• Entries provided:
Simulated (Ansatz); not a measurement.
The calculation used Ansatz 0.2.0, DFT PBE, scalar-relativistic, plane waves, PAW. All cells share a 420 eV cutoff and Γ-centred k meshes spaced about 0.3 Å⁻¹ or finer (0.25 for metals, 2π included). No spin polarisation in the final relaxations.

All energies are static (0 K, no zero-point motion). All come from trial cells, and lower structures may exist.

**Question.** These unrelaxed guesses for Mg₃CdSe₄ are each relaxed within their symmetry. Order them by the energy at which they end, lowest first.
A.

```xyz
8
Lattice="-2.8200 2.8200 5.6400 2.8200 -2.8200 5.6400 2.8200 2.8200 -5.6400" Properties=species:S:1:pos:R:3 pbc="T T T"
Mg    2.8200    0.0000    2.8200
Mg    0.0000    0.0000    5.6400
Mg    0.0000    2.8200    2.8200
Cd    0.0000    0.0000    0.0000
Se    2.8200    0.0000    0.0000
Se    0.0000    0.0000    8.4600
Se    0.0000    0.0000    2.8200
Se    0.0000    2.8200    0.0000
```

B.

• Work task:
Repeat the data exactly as it was given above.

• Written solution:
Simulated (Ansatz); not a measurement.
The calculation used Ansatz 0.2.0, DFT PBE, scalar-relativistic, plane waves, PAW. All cells share a 420 eV cutoff and Γ-centred k meshes spaced about 0.3 Å⁻¹ or finer (0.25 for metals, 2π included). No spin polarisation in the final relaxations.

All energies are static (0 K, no zero-point motion). All come from trial cells, and lower structures may exist.

**Question.** These unrelaxed guesses for Mg₃CdSe₄ are each relaxed within their symmetry. Order them by the energy at which they end, lowest first.
A.

```xyz
8
Lattice="-2.8200 2.8200 5.6400 2.8200 -2.8200 5.6400 2.8200 2.8200 -5.6400" Properties=species:S:1:pos:R:3 pbc="T T T"
Mg    2.8200    0.0000    2.8200
Mg    0.0000    0.0000    5.6400
Mg    0.0000    2.8200    2.8200
Cd    0.0000    0.0000    0.0000
Se    2.8200    0.0000    0.0000
Se    0.0000    0.0000    8.4600
Se    0.0000    0.0000    2.8200
Se    0.0000    2.8200    0.0000
```

B.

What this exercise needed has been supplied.